● Source material
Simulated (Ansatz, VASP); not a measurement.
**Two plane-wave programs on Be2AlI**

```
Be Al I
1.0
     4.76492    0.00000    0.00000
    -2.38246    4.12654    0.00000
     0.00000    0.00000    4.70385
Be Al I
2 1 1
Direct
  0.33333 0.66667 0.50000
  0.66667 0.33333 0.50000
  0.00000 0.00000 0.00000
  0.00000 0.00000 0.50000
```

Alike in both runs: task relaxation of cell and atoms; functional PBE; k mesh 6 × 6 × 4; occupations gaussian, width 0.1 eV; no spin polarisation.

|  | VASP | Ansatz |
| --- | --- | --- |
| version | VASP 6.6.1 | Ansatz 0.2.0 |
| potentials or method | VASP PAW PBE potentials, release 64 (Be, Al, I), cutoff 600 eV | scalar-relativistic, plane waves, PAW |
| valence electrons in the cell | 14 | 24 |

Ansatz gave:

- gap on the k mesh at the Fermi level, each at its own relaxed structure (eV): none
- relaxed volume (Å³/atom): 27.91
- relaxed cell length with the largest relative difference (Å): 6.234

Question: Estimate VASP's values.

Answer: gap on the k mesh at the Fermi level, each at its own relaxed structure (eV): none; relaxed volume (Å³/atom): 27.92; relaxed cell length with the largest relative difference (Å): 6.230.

● Brief
Copy the records above, keeping each line identical.

● Task result
Simulated (Ansatz, VASP); not a measurement.
**Two plane-wave programs on Be2AlI**

```
Be Al I
1.0
     4.76492    0.00000    0.00000
    -2.38246    4.12654    0.00000
     0.00000    0.00000    4.70385
Be Al I
2 1 1
Direct
  0.33333 0.66667 0.50000
  0.66667 0.33333 0.50000
  0.00000 0.00000 0.00000
  0.00000 0.00000 0.50000
```

Alike in both runs: task relaxation of cell and atoms; functional PBE; k mesh 6 × 6 × 4; occupations gaussian, width 0.1 eV; no spin polarisation.

|  | VASP | Ansatz |
| --- | --- | --- |
| version | VASP 6.6.1 | Ansatz 0.2.0 |
| potentials or method | VASP PAW PBE potentials, release 64 (Be, Al, I), cutoff 600 eV | scalar-relativistic, plane waves, PAW |
| valence electrons in the cell | 14 | 24 |

Ansatz gave:

- gap on the k mesh at the Fermi level, each at its own relaxed structure (eV): none
- relaxed volume (Å³/atom): 27.91
- relaxed cell length with the largest relative difference (Å): 6.234

Question: Estimate VASP's values.

Answer: gap on the k mesh at the Fermi level, each at its own relaxed structure (eV): none; relaxed volume (Å³/atom): 27.92; relaxed cell length with the largest relative difference (Å): 6.230.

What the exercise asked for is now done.